• Work instruction
The whole listing should be given back without any alteration.

• Record excerpts
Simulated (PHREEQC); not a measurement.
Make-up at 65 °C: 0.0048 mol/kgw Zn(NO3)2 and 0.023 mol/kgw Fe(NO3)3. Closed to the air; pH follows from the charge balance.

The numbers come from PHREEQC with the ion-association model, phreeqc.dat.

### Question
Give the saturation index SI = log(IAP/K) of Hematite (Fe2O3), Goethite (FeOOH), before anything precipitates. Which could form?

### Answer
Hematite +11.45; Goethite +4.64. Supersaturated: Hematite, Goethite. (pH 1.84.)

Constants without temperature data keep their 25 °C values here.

• Written response
Simulated (PHREEQC); not a measurement.
Make-up at 65 °C: 0.0048 mol/kgw Zn(NO3)2 and 0.023 mol/kgw Fe(NO3)3. Closed to the air; pH follows from the charge balance.

The numbers come from PHREEQC with the ion-association model, phreeqc.dat.

### Question
Give the saturation index SI = log(IAP/K) of Hematite (Fe2O3), Goethite (FeOOH), before anything precipitates. Which could form?

### Answer
Hematite +11.45; Goethite +4.64. Supersaturated: Hematite, Goethite. (pH 1.84.)

Constants without temperature data keep their 25 °C values here.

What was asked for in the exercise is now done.